▼

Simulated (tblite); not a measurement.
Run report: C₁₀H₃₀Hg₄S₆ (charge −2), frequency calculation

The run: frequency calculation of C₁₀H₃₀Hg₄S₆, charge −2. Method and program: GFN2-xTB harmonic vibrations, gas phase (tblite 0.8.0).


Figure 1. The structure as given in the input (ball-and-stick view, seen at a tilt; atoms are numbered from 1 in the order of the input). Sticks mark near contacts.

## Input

▲

:: Task item ::
All lines in the data above from the one with "Run report: C₁₀H₃₀Hg₄S₆" through the one with "Figure 1. The" must be repeated exactly, and no others.

:: Task solution ::
Run report: C₁₀H₃₀Hg₄S₆ (charge −2), frequency calculation

The run: frequency calculation of C₁₀H₃₀Hg₄S₆, charge −2. Method and program: GFN2-xTB harmonic vibrations, gas phase (tblite 0.8.0).


Figure 1. The structure as given in the input (ball-and-stick view, seen at a tilt; atoms are numbered from 1 in the order of the input). Sticks mark near contacts.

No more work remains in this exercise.